_Supplied records:_
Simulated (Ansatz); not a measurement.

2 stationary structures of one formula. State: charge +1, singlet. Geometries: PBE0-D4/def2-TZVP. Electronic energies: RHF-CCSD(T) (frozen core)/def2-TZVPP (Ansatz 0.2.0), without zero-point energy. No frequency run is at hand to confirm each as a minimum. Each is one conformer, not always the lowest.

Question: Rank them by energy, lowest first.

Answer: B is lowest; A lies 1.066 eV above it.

_Task item:_ All records are to be restated exactly, from the first line to the last line.

_Task output:_
Simulated (Ansatz); not a measurement.

2 stationary structures of one formula. State: charge +1, singlet. Geometries: PBE0-D4/def2-TZVP. Electronic energies: RHF-CCSD(T) (frozen core)/def2-TZVPP (Ansatz 0.2.0), without zero-point energy. No frequency run is at hand to confirm each as a minimum. Each is one conformer, not always the lowest.

Question: Rank them by energy, lowest first.

Answer: B is lowest; A lies 1.066 eV above it.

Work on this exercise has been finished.